• • • • • • •

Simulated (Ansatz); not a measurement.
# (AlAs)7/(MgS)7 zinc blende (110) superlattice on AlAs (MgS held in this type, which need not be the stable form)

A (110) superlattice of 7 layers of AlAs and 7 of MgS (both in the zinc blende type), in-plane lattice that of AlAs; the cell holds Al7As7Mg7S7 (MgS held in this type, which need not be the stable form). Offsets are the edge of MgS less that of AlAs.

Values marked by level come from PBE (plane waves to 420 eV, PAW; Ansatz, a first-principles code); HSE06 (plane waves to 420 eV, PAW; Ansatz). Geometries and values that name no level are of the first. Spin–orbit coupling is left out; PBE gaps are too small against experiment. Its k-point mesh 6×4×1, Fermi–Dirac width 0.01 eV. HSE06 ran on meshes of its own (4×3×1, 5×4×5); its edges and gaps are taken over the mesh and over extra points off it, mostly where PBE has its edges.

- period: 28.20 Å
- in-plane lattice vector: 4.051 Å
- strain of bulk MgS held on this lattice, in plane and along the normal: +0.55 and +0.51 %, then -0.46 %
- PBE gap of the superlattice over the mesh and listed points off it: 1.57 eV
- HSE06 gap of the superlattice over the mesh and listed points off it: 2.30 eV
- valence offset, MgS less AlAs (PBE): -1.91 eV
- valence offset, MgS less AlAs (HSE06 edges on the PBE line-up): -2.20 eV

• • • • • • •

Repeat each line of the data exactly, missing none.

● **Response box**
Simulated (Ansatz); not a measurement.
# (AlAs)7/(MgS)7 zinc blende (110) superlattice on AlAs (MgS held in this type, which need not be the stable form)

A (110) superlattice of 7 layers of AlAs and 7 of MgS (both in the zinc blende type), in-plane lattice that of AlAs; the cell holds Al7As7Mg7S7 (MgS held in this type, which need not be the stable form). Offsets are the edge of MgS less that of AlAs.

Values marked by level come from PBE (plane waves to 420 eV, PAW; Ansatz, a first-principles code); HSE06 (plane waves to 420 eV, PAW; Ansatz). Geometries and values that name no level are of the first. Spin–orbit coupling is left out; PBE gaps are too small against experiment. Its k-point mesh 6×4×1, Fermi–Dirac width 0.01 eV. HSE06 ran on meshes of its own (4×3×1, 5×4×5); its edges and gaps are taken over the mesh and over extra points off it, mostly where PBE has its edges.

- period: 28.20 Å
- in-plane lattice vector: 4.051 Å
- strain of bulk MgS held on this lattice, in plane and along the normal: +0.55 and +0.51 %, then -0.46 %
- PBE gap of the superlattice over the mesh and listed points off it: 1.57 eV
- HSE06 gap of the superlattice over the mesh and listed points off it: 2.30 eV
- valence offset, MgS less AlAs (PBE): -1.91 eV
- valence offset, MgS less AlAs (HSE06 edges on the PBE line-up): -2.20 eV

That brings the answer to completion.